Copy the records exactly, every one of them.

▸ Supplied data
******

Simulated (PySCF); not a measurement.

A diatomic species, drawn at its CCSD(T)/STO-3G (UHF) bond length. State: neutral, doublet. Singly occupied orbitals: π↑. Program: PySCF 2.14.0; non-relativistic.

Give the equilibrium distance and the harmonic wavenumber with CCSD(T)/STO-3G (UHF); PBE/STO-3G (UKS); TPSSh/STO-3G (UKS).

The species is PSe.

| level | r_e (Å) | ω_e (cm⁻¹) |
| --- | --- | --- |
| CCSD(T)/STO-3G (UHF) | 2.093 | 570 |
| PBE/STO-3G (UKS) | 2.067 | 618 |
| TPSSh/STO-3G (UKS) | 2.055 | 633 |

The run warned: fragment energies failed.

******

▸ Written response
Simulated (PySCF); not a measurement.

A diatomic species, drawn at its CCSD(T)/STO-3G (UHF) bond length. State: neutral, doublet. Singly occupied orbitals: π↑. Program: PySCF 2.14.0; non-relativistic.

Give the equilibrium distance and the harmonic wavenumber with CCSD(T)/STO-3G (UHF); PBE/STO-3G (UKS); TPSSh/STO-3G (UKS).

The species is PSe.

| level | r_e (Å) | ω_e (cm⁻¹) |
| --- | --- | --- |
| CCSD(T)/STO-3G (UHF) | 2.093 | 570 |
| PBE/STO-3G (UKS) | 2.067 | 618 |
| TPSSh/STO-3G (UKS) | 2.055 | 633 |

The run warned: fragment energies failed.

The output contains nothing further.